━━ Data records ━━

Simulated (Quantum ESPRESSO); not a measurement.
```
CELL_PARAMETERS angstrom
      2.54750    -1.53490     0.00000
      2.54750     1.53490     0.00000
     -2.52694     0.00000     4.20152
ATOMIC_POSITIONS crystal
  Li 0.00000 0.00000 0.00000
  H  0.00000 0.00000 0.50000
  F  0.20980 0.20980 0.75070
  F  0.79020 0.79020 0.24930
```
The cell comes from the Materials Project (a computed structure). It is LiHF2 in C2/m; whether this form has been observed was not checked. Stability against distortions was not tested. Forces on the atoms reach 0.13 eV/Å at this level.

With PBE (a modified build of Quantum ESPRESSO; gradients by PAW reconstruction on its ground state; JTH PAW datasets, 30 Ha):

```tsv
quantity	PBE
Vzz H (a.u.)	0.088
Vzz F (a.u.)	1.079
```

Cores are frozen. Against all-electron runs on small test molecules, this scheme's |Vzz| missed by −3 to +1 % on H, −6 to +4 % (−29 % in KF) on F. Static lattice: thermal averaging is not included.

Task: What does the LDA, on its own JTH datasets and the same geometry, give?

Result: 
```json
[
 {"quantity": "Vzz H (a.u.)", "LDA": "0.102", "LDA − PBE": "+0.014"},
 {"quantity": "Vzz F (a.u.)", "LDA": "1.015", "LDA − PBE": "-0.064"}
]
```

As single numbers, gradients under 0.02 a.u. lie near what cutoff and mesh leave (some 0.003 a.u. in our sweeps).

━━━

Each of the entries above is to be repeated exactly.

**Written reply:**
Simulated (Quantum ESPRESSO); not a measurement.
```
CELL_PARAMETERS angstrom
      2.54750    -1.53490     0.00000
      2.54750     1.53490     0.00000
     -2.52694     0.00000     4.20152
ATOMIC_POSITIONS crystal
  Li 0.00000 0.00000 0.00000
  H  0.00000 0.00000 0.50000
  F  0.20980 0.20980 0.75070
  F  0.79020 0.79020 0.24930
```
The cell comes from the Materials Project (a computed structure). It is LiHF2 in C2/m; whether this form has been observed was not checked. Stability against distortions was not tested. Forces on the atoms reach 0.13 eV/Å at this level.

With PBE (a modified build of Quantum ESPRESSO; gradients by PAW reconstruction on its ground state; JTH PAW datasets, 30 Ha):

```tsv
quantity	PBE
Vzz H (a.u.)	0.088
Vzz F (a.u.)	1.079
```

Cores are frozen. Against all-electron runs on small test molecules, this scheme's |Vzz| missed by −3 to +1 % on H, −6 to +4 % (−29 % in KF) on F. Static lattice: thermal averaging is not included.

Task: What does the LDA, on its own JTH datasets and the same geometry, give?

Result: 
```json
[
 {"quantity": "Vzz H (a.u.)", "LDA": "0.102", "LDA − PBE": "+0.014"},
 {"quantity": "Vzz F (a.u.)", "LDA": "1.015", "LDA − PBE": "-0.064"}
]
```

As single numbers, gradients under 0.02 a.u. lie near what cutoff and mesh leave (some 0.003 a.u. in our sweeps).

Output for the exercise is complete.